▶ **Extracted entries**:
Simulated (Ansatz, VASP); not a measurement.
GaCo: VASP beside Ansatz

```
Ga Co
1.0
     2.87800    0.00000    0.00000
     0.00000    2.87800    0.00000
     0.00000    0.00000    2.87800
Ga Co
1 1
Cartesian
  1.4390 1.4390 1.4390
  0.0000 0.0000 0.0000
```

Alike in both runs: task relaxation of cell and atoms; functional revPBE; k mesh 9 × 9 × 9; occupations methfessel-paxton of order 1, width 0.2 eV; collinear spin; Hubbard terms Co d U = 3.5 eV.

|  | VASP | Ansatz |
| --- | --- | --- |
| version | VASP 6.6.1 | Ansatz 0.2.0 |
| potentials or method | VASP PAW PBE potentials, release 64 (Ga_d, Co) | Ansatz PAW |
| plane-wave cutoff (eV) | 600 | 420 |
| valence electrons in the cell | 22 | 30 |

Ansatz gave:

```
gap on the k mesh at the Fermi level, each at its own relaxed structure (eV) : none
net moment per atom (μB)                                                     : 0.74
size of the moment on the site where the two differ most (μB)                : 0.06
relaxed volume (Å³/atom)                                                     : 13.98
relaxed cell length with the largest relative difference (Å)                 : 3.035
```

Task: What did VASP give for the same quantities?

▶ **Work instruction**: The lines above should be duplicated exactly.

▶ **Response**:
Simulated (Ansatz, VASP); not a measurement.
GaCo: VASP beside Ansatz

```
Ga Co
1.0
     2.87800    0.00000    0.00000
     0.00000    2.87800    0.00000
     0.00000    0.00000    2.87800
Ga Co
1 1
Cartesian
  1.4390 1.4390 1.4390
  0.0000 0.0000 0.0000
```

Alike in both runs: task relaxation of cell and atoms; functional revPBE; k mesh 9 × 9 × 9; occupations methfessel-paxton of order 1, width 0.2 eV; collinear spin; Hubbard terms Co d U = 3.5 eV.

|  | VASP | Ansatz |
| --- | --- | --- |
| version | VASP 6.6.1 | Ansatz 0.2.0 |
| potentials or method | VASP PAW PBE potentials, release 64 (Ga_d, Co) | Ansatz PAW |
| plane-wave cutoff (eV) | 600 | 420 |
| valence electrons in the cell | 22 | 30 |

Ansatz gave:

```
gap on the k mesh at the Fermi level, each at its own relaxed structure (eV) : none
net moment per atom (μB)                                                     : 0.74
size of the moment on the site where the two differ most (μB)                : 0.06
relaxed volume (Å³/atom)                                                     : 13.98
relaxed cell length with the largest relative difference (Å)                 : 3.035
```

Task: What did VASP give for the same quantities?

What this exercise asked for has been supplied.